» Task item
Return only the lines of the listing below that run from the line with "-0.66 | 0.09 |" through the line with "The values span", both ends included, exactly as written.

» Provided records
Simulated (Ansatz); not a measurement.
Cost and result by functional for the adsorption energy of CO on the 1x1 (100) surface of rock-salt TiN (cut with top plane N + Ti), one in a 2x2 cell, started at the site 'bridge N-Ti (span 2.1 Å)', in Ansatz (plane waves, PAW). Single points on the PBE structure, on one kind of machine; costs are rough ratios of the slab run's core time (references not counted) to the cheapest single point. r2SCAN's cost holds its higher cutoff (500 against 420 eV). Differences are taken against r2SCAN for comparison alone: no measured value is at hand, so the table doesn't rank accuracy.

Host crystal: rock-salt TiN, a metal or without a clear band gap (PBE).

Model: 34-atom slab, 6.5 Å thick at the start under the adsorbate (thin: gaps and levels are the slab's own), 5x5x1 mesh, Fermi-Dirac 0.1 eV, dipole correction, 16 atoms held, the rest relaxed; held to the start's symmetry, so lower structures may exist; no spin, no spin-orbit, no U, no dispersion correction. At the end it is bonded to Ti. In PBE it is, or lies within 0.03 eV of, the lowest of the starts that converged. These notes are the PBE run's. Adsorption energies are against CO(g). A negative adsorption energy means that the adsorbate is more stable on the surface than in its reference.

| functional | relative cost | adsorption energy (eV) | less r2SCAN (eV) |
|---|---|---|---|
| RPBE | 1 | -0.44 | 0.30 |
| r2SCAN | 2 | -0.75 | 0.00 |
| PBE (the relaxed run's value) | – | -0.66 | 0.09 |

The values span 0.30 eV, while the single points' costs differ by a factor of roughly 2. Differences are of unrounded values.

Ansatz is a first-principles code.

» Exercise response
| PBE (the relaxed run's value) | – | -0.66 | 0.09 |

The values span 0.30 eV, while the single points' costs differ by a factor of roughly 2. Differences are of unrounded values.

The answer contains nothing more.